> **Requirement**: Return the listing below in full, with every line exactly as it is.

> **Dataset records**:
((
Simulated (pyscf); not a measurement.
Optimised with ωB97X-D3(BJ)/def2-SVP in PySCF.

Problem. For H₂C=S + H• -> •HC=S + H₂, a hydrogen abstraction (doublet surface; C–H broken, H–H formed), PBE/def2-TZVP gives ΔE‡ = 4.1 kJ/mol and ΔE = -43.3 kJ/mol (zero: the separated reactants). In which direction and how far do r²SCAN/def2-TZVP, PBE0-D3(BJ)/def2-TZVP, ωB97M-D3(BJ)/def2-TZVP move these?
))

> **Exercise answer**:
Simulated (pyscf); not a measurement.
Optimised with ωB97X-D3(BJ)/def2-SVP in PySCF.

Problem. For H₂C=S + H• -> •HC=S + H₂, a hydrogen abstraction (doublet surface; C–H broken, H–H formed), PBE/def2-TZVP gives ΔE‡ = 4.1 kJ/mol and ΔE = -43.3 kJ/mol (zero: the separated reactants). In which direction and how far do r²SCAN/def2-TZVP, PBE0-D3(BJ)/def2-TZVP, ωB97M-D3(BJ)/def2-TZVP move these?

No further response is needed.